(Dataset Opens)

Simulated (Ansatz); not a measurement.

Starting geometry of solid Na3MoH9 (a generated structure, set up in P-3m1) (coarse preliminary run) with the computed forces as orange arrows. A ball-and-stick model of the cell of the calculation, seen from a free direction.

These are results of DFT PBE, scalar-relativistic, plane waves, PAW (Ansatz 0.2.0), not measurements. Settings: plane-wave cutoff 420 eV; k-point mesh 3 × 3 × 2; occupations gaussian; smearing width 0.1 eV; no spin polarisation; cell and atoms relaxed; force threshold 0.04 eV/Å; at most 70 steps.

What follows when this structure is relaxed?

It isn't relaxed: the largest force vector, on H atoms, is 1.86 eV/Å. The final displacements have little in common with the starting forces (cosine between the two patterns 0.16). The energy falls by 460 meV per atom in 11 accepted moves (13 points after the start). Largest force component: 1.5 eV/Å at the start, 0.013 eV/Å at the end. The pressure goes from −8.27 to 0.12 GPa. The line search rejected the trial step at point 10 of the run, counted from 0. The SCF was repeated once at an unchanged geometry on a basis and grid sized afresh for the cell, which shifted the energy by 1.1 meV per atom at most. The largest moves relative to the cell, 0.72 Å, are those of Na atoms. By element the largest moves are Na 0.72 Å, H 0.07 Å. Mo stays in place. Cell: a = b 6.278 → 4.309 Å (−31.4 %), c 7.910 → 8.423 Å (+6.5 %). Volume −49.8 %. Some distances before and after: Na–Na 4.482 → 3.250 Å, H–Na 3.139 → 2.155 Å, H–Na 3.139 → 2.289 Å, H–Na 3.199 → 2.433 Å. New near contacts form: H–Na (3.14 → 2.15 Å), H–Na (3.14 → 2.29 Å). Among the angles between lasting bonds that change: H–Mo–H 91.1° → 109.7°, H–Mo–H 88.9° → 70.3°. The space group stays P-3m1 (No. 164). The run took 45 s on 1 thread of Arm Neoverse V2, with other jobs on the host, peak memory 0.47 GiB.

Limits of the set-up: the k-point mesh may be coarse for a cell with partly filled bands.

(Dataset Closes)

#### Work instruction
Using the data above, transcribe the lines that run from the line with "These are results" to the line with "What follows when this structure is relaxed?", both ends kept, and output nothing else.

#### Exercise answer
These are results of DFT PBE, scalar-relativistic, plane waves, PAW (Ansatz 0.2.0), not measurements. Settings: plane-wave cutoff 420 eV; k-point mesh 3 × 3 × 2; occupations gaussian; smearing width 0.1 eV; no spin polarisation; cell and atoms relaxed; force threshold 0.04 eV/Å; at most 70 steps.

What follows when this structure is relaxed?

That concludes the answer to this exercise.